Work instruction: Would you copy the full listing that follows without changing a thing?

━━━━━ Provided material ━━━━━

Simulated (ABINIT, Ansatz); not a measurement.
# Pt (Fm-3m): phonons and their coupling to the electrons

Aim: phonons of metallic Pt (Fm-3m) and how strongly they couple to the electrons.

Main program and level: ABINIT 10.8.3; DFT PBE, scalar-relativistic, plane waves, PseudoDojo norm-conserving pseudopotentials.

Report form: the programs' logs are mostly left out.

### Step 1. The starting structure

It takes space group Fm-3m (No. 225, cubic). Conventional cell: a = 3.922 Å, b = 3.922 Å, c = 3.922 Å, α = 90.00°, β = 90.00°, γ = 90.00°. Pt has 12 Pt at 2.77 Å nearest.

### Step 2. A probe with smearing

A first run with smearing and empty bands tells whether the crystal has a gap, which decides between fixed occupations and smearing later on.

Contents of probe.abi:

━━━━━

Answer section:
Simulated (ABINIT, Ansatz); not a measurement.
# Pt (Fm-3m): phonons and their coupling to the electrons

Aim: phonons of metallic Pt (Fm-3m) and how strongly they couple to the electrons.

Main program and level: ABINIT 10.8.3; DFT PBE, scalar-relativistic, plane waves, PseudoDojo norm-conserving pseudopotentials.

Report form: the programs' logs are mostly left out.

### Step 1. The starting structure

It takes space group Fm-3m (No. 225, cubic). Conventional cell: a = 3.922 Å, b = 3.922 Å, c = 3.922 Å, α = 90.00°, β = 90.00°, γ = 90.00°. Pt has 12 Pt at 2.77 Å nearest.

### Step 2. A probe with smearing

A first run with smearing and empty bands tells whether the crystal has a gap, which decides between fixed occupations and smearing later on.

Contents of probe.abi:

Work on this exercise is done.